** Opening Data supplied block **
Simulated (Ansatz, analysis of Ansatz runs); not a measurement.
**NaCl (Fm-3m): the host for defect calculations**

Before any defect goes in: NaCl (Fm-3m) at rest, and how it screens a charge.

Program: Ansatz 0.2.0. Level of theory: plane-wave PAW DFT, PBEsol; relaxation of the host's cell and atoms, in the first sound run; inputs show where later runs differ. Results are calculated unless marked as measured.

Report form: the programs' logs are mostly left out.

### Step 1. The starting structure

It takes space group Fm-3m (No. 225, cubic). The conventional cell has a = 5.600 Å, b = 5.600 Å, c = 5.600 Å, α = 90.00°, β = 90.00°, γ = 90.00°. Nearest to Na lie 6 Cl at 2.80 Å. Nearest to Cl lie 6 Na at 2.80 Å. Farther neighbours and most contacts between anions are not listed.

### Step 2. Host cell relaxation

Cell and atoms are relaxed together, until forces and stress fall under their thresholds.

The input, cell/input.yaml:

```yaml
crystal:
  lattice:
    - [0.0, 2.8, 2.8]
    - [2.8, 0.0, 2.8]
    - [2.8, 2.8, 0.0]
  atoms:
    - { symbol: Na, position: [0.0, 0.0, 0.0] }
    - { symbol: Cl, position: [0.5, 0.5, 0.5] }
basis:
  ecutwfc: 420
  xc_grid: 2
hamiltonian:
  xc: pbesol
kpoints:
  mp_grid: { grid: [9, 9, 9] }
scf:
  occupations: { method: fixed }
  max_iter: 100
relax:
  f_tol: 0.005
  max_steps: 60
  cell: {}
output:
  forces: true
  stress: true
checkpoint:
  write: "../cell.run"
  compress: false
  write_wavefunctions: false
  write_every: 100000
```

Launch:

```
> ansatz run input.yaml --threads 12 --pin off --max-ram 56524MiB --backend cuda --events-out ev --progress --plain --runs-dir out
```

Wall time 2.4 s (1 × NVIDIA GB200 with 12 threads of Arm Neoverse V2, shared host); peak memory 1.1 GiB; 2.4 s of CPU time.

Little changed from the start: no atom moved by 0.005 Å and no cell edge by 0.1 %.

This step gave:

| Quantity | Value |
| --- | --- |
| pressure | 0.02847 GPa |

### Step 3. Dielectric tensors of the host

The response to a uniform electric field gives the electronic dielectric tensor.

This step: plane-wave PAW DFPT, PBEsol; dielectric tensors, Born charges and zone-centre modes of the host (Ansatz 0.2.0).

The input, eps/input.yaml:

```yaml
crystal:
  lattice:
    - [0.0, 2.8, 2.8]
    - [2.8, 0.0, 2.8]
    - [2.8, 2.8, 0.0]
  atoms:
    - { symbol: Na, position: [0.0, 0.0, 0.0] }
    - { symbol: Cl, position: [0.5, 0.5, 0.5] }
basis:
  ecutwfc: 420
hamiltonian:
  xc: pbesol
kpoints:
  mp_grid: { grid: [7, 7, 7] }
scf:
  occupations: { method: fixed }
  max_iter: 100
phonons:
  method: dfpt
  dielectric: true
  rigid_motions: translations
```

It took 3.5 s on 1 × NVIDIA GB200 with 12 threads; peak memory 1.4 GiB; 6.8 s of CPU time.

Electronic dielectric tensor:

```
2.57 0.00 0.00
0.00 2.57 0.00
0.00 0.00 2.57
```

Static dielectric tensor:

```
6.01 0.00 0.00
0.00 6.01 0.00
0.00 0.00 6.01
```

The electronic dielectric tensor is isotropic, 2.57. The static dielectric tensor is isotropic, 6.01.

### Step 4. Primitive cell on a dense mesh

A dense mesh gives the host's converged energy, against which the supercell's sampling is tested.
** Closing Data supplied block **

• Work order:
Extract, please, the lines from the start of the entries above through the one with "Program: Ansatz 0.2.0.", both included, reproducing each exactly and adding nothing.

• Response:
Simulated (Ansatz, analysis of Ansatz runs); not a measurement.
**NaCl (Fm-3m): the host for defect calculations**

Before any defect goes in: NaCl (Fm-3m) at rest, and how it screens a charge.

Program: Ansatz 0.2.0. Level of theory: plane-wave PAW DFT, PBEsol; relaxation of the host's cell and atoms, in the first sound run; inputs show where later runs differ. Results are calculated unless marked as measured.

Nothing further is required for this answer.